====

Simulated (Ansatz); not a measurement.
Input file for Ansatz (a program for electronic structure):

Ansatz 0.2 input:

====

Task item:
From the first line to the last, return the data exactly.

Written response:
Simulated (Ansatz); not a measurement.
Input file for Ansatz (a program for electronic structure):

Ansatz 0.2 input:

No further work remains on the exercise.